### Assignment
The complete listing should be transcribed precisely.

### Dataset entries
□ □ □ □ □ □ □

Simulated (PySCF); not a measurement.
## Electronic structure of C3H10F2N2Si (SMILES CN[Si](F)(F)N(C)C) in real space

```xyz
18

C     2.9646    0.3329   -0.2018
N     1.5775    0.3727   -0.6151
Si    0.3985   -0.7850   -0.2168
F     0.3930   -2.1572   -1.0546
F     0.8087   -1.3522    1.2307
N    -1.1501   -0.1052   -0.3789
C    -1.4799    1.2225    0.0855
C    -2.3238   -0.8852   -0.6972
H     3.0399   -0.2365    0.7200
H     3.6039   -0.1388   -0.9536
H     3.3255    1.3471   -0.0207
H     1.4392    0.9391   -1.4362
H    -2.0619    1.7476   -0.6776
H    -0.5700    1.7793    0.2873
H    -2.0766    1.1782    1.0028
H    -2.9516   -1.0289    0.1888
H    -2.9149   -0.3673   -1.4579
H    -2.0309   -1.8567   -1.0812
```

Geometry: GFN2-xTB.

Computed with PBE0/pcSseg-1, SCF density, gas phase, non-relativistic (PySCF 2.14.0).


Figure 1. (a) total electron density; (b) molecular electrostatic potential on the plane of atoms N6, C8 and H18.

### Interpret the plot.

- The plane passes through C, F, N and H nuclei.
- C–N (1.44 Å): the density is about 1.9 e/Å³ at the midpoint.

□ □ □ □ □ □ □

### Your response
Simulated (PySCF); not a measurement.
## Electronic structure of C3H10F2N2Si (SMILES CN[Si](F)(F)N(C)C) in real space

```xyz
18

C     2.9646    0.3329   -0.2018
N     1.5775    0.3727   -0.6151
Si    0.3985   -0.7850   -0.2168
F     0.3930   -2.1572   -1.0546
F     0.8087   -1.3522    1.2307
N    -1.1501   -0.1052   -0.3789
C    -1.4799    1.2225    0.0855
C    -2.3238   -0.8852   -0.6972
H     3.0399   -0.2365    0.7200
H     3.6039   -0.1388   -0.9536
H     3.3255    1.3471   -0.0207
H     1.4392    0.9391   -1.4362
H    -2.0619    1.7476   -0.6776
H    -0.5700    1.7793    0.2873
H    -2.0766    1.1782    1.0028
H    -2.9516   -1.0289    0.1888
H    -2.9149   -0.3673   -1.4579
H    -2.0309   -1.8567   -1.0812
```

Geometry: GFN2-xTB.

Computed with PBE0/pcSseg-1, SCF density, gas phase, non-relativistic (PySCF 2.14.0).


Figure 1. (a) total electron density; (b) molecular electrostatic potential on the plane of atoms N6, C8 and H18.

### Interpret the plot.

- The plane passes through C, F, N and H nuclei.
- C–N (1.44 Å): the density is about 1.9 e/Å³ at the midpoint.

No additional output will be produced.